_EXERCISE_: Repeat, exactly as written, the lines of the records below from the first through the line with "The small points", but none past it.

--- RECORD SET Enclosed Below ---

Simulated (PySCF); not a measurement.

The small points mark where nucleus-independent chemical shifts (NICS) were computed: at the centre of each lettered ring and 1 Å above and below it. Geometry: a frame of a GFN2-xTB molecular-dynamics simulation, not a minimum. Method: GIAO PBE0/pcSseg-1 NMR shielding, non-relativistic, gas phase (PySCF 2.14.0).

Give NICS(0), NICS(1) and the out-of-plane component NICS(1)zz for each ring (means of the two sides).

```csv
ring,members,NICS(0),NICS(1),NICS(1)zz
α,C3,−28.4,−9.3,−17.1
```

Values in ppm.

--- End of Enclosed RECORD SET ---

_ANSWER AREA_:
Simulated (PySCF); not a measurement.

The small points mark where nucleus-independent chemical shifts (NICS) were computed: at the centre of each lettered ring and 1 Å above and below it. Geometry: a frame of a GFN2-xTB molecular-dynamics simulation, not a minimum. Method: GIAO PBE0/pcSseg-1 NMR shielding, non-relativistic, gas phase (PySCF 2.14.0).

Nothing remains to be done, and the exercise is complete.